=== Section Start ===

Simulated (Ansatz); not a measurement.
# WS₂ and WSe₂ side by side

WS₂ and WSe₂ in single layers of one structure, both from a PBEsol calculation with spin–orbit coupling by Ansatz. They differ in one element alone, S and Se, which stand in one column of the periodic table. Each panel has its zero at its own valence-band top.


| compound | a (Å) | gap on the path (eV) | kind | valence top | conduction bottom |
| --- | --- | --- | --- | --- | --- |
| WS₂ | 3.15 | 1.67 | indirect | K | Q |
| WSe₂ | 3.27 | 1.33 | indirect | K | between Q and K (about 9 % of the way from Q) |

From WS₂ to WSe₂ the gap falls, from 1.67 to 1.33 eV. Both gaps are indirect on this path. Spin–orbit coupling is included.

=== Section End ===

From the first line to the last, return the data above exactly.

Simulated (Ansatz); not a measurement.
# WS₂ and WSe₂ side by side

WS₂ and WSe₂ in single layers of one structure, both from a PBEsol calculation with spin–orbit coupling by Ansatz. They differ in one element alone, S and Se, which stand in one column of the periodic table. Each panel has its zero at its own valence-band top.


| compound | a (Å) | gap on the path (eV) | kind | valence top | conduction bottom |
| --- | --- | --- | --- | --- | --- |
| WS₂ | 3.15 | 1.67 | indirect | K | Q |
| WSe₂ | 3.27 | 1.33 | indirect | K | between Q and K (about 9 % of the way from Q) |

From WS₂ to WSe₂ the gap falls, from 1.67 to 1.33 eV. Both gaps are indirect on this path. Spin–orbit coupling is included.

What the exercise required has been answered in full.